--- Assignment ---
Given the records that follow, return each one verbatim.

Data extract Start Marker
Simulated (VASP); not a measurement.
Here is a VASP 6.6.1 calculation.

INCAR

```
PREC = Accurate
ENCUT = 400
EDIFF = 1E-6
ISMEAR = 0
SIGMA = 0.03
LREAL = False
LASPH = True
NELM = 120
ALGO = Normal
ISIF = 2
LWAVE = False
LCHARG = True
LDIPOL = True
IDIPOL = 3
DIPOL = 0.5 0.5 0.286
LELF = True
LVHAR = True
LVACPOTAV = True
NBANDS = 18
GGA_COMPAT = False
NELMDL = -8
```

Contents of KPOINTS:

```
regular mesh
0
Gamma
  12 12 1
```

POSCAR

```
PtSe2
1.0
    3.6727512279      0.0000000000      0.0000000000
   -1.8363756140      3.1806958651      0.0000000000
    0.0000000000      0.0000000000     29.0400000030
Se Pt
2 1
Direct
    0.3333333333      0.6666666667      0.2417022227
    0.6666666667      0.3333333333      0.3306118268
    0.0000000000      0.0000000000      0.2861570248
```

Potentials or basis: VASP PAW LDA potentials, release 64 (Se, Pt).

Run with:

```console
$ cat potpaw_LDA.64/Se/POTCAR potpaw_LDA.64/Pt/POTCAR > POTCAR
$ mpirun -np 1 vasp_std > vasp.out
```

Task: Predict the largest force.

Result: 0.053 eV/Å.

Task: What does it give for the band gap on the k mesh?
Data extract End Marker

--- Your solution ---
Simulated (VASP); not a measurement.
Here is a VASP 6.6.1 calculation.

INCAR

```
PREC = Accurate
ENCUT = 400
EDIFF = 1E-6
ISMEAR = 0
SIGMA = 0.03
LREAL = False
LASPH = True
NELM = 120
ALGO = Normal
ISIF = 2
LWAVE = False
LCHARG = True
LDIPOL = True
IDIPOL = 3
DIPOL = 0.5 0.5 0.286
LELF = True
LVHAR = True
LVACPOTAV = True
NBANDS = 18
GGA_COMPAT = False
NELMDL = -8
```

Contents of KPOINTS:

```
regular mesh
0
Gamma
  12 12 1
```

POSCAR

```
PtSe2
1.0
    3.6727512279      0.0000000000      0.0000000000
   -1.8363756140      3.1806958651      0.0000000000
    0.0000000000      0.0000000000     29.0400000030
Se Pt
2 1
Direct
    0.3333333333      0.6666666667      0.2417022227
    0.6666666667      0.3333333333      0.3306118268
    0.0000000000      0.0000000000      0.2861570248
```

Potentials or basis: VASP PAW LDA potentials, release 64 (Se, Pt).

Run with:

```console
$ cat potpaw_LDA.64/Se/POTCAR potpaw_LDA.64/Pt/POTCAR > POTCAR
$ mpirun -np 1 vasp_std > vasp.out
```

Task: Predict the largest force.

Result: 0.053 eV/Å.

Task: What does it give for the band gap on the k mesh?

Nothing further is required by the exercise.